■ Excerpted data:
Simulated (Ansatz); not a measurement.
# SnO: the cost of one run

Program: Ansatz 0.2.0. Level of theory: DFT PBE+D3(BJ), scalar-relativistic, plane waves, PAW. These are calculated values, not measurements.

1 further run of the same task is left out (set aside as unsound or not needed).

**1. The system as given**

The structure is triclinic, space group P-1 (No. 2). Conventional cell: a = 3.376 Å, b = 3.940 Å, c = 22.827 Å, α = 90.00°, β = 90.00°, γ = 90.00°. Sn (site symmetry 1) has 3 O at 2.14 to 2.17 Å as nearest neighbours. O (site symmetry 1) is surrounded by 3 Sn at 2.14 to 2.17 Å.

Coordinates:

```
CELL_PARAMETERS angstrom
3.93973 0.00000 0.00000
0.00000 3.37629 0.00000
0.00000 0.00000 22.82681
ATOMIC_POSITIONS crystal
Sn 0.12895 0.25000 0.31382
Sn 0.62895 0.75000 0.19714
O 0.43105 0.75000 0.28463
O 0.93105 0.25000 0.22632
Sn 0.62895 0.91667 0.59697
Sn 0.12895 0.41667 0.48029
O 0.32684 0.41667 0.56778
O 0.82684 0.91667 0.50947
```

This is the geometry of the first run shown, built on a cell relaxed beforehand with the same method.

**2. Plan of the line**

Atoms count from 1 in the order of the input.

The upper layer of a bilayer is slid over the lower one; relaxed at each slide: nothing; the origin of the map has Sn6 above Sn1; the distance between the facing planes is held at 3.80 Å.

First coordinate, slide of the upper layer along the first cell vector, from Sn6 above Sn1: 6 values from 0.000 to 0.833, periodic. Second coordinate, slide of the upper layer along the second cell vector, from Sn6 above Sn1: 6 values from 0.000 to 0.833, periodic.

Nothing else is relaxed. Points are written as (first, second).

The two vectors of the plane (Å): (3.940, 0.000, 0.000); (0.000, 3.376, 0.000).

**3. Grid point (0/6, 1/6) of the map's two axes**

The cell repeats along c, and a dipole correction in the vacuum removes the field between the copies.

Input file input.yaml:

■ Activity: Exactly the lines from the start of the entries through the one bearing "system as given**" are to be output, with both ends included.

■ Answer section:
Simulated (Ansatz); not a measurement.
# SnO: the cost of one run

Program: Ansatz 0.2.0. Level of theory: DFT PBE+D3(BJ), scalar-relativistic, plane waves, PAW. These are calculated values, not measurements.

1 further run of the same task is left out (set aside as unsound or not needed).

**1. The system as given**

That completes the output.